= Beginning of Section =

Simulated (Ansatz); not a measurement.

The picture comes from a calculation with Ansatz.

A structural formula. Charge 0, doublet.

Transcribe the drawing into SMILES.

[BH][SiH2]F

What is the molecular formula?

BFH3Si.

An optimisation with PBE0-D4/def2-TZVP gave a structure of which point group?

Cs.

= End of Section =

WORK REQUEST> Taking the entries above, write out exactly each line from the one holding "Transcribe the drawing into SMILES." to the one holding "An optimisation with", both included, and stop there.

EXERCISE RESPONSE>
Transcribe the drawing into SMILES.

[BH][SiH2]F

What is the molecular formula?

BFH3Si.

An optimisation with PBE0-D4/def2-TZVP gave a structure of which point group?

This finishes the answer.